→ BRIEF
Exactly the lines from the opening of the records through the line containing "The calculation used" should be copied, with both included.

→ RECORD EXCERPTS
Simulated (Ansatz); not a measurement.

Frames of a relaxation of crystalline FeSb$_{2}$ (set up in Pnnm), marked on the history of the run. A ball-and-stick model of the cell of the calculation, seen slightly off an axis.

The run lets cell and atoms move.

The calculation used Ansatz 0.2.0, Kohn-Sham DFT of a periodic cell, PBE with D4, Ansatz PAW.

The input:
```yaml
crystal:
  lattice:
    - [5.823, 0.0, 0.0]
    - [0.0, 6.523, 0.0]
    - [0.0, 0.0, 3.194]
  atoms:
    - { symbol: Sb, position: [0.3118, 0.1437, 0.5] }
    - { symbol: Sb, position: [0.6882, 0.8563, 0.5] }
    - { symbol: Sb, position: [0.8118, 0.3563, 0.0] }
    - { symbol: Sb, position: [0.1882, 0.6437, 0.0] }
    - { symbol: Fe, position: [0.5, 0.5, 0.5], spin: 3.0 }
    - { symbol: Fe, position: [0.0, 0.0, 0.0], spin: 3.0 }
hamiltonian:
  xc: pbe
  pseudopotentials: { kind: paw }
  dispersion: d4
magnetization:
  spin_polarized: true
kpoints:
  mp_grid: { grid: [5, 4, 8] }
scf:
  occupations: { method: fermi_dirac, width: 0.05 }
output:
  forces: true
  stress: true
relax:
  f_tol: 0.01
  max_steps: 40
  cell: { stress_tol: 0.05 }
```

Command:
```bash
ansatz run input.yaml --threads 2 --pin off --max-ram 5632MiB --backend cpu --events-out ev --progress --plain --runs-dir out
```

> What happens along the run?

→ ANSWER SECTION
Simulated (Ansatz); not a measurement.

Frames of a relaxation of crystalline FeSb$_{2}$ (set up in Pnnm), marked on the history of the run. A ball-and-stick model of the cell of the calculation, seen slightly off an axis.

The run lets cell and atoms move.

The calculation used Ansatz 0.2.0, Kohn-Sham DFT of a periodic cell, PBE with D4, Ansatz PAW.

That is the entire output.